-- DATASET --

........

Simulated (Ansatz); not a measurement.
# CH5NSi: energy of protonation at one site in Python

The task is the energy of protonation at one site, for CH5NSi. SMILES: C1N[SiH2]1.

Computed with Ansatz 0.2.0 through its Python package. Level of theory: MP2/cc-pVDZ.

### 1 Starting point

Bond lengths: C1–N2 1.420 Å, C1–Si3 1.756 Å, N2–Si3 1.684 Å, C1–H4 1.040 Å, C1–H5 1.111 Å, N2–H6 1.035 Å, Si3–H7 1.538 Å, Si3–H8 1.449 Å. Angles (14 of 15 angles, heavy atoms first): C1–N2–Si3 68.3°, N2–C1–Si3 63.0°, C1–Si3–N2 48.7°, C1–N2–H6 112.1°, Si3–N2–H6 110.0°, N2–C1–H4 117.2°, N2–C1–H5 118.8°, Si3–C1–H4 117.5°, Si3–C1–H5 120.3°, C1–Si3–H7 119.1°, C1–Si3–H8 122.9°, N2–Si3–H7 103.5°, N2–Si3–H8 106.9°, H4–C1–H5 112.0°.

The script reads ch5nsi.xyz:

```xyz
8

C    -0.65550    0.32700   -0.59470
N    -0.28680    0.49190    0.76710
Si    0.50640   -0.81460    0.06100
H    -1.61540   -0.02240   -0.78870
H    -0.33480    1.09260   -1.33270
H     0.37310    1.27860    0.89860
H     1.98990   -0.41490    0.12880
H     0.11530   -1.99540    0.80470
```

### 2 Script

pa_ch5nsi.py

........

-- TASK ITEM --
Above this task is a listing. Restate, word for word and with nothing added, the lines from the one with "The task is" through the one with "### 1 Starting point".

-- EXERCISE RESPONSE --
The task is the energy of protonation at one site, for CH5NSi. SMILES: C1N[SiH2]1.

Computed with Ansatz 0.2.0 through its Python package. Level of theory: MP2/cc-pVDZ.

### 1 Starting point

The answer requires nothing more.